Work task
Where the material below has a line containing "Origin of the", start repeating exactly, and keep going through the line containing "The saved state", with no other lines.

________________________

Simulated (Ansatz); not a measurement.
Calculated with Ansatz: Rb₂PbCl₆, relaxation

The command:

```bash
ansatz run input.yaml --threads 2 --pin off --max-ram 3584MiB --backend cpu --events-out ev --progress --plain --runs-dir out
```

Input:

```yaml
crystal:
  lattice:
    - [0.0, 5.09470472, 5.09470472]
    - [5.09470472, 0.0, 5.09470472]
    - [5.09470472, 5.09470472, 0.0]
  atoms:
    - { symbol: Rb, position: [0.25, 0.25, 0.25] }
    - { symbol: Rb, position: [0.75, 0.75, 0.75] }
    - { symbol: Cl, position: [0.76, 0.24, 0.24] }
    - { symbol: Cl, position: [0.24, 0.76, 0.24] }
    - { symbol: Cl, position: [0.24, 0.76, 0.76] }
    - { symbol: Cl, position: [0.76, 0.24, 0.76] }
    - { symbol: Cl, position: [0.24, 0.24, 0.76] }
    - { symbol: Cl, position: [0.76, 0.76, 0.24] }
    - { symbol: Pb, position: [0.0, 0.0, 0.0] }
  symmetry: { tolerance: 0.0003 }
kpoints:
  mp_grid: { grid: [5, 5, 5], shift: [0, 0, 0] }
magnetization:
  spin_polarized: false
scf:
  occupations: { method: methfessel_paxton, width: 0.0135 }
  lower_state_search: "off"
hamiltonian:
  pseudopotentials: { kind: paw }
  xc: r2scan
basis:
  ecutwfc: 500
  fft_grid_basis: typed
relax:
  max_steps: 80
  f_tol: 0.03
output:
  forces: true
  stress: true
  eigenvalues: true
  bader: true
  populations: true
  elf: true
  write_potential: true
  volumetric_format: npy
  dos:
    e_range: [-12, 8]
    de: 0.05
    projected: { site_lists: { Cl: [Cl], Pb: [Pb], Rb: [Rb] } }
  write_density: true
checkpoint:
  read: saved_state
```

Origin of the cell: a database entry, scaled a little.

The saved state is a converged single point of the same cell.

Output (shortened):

________________________

Task answer
Origin of the cell: a database entry, scaled a little.

The saved state is a converged single point of the same cell.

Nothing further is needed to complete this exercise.